EXERCISE: An exact transcription of all the entries below is required.

======== RECORDS PROVIDED ========

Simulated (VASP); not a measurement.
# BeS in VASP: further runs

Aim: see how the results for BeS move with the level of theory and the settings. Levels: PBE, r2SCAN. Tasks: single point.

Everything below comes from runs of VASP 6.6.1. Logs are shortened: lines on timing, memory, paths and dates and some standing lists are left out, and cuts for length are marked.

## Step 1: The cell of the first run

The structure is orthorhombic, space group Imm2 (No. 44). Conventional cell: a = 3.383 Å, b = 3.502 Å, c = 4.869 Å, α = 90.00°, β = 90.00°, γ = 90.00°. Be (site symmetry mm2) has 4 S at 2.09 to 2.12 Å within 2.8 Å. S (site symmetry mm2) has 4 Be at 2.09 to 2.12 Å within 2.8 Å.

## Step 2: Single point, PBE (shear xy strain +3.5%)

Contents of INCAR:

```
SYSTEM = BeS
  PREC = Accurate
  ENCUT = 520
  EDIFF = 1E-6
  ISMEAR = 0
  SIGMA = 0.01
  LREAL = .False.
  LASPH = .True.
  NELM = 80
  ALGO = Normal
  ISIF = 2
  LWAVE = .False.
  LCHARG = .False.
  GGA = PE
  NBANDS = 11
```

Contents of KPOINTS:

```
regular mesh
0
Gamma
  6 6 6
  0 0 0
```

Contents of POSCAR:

========

TASK SOLUTION:
Simulated (VASP); not a measurement.
# BeS in VASP: further runs

Aim: see how the results for BeS move with the level of theory and the settings. Levels: PBE, r2SCAN. Tasks: single point.

Everything below comes from runs of VASP 6.6.1. Logs are shortened: lines on timing, memory, paths and dates and some standing lists are left out, and cuts for length are marked.

## Step 1: The cell of the first run

The structure is orthorhombic, space group Imm2 (No. 44). Conventional cell: a = 3.383 Å, b = 3.502 Å, c = 4.869 Å, α = 90.00°, β = 90.00°, γ = 90.00°. Be (site symmetry mm2) has 4 S at 2.09 to 2.12 Å within 2.8 Å. S (site symmetry mm2) has 4 Be at 2.09 to 2.12 Å within 2.8 Å.

## Step 2: Single point, PBE (shear xy strain +3.5%)

Contents of INCAR:

```
SYSTEM = BeS
  PREC = Accurate
  ENCUT = 520
  EDIFF = 1E-6
  ISMEAR = 0
  SIGMA = 0.01
  LREAL = .False.
  LASPH = .True.
  NELM = 80
  ALGO = Normal
  ISIF = 2
  LWAVE = .False.
  LCHARG = .False.
  GGA = PE
  NBANDS = 11
```

Contents of KPOINTS:

```
regular mesh
0
Gamma
  6 6 6
  0 0 0
```

Contents of POSCAR:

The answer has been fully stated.